• [DATA SHOWN]:
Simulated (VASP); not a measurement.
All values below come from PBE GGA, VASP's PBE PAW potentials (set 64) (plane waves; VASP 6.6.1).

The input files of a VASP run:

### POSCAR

• [ASSIGNED TASK]: Exactly the lines above from the one with "All values below" to the one with "The input files", both included, are to be quoted; leave the rest out.

• [EXPECTED ANSWER]:
All values below come from PBE GGA, VASP's PBE PAW potentials (set 64) (plane waves; VASP 6.6.1).

The input files of a VASP run:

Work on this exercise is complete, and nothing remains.